+ + + +

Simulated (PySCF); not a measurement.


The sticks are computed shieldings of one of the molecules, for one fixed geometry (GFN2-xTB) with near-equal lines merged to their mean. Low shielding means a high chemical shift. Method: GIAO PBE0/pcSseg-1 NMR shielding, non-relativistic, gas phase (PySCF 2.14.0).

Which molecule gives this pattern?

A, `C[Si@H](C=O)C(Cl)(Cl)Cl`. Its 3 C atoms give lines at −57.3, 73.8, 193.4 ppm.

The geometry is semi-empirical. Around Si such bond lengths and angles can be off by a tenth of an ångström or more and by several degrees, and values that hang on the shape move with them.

+ + + +

Work instruction
If a line comes after the one containing "73.8, 193.4 ppm.", leave it out; set down every line of the data before it, and that line itself, exactly.

Reply
Simulated (PySCF); not a measurement.


The sticks are computed shieldings of one of the molecules, for one fixed geometry (GFN2-xTB) with near-equal lines merged to their mean. Low shielding means a high chemical shift. Method: GIAO PBE0/pcSseg-1 NMR shielding, non-relativistic, gas phase (PySCF 2.14.0).

Which molecule gives this pattern?

A, `C[Si@H](C=O)C(Cl)(Cl)Cl`. Its 3 C atoms give lines at −57.3, 73.8, 193.4 ppm.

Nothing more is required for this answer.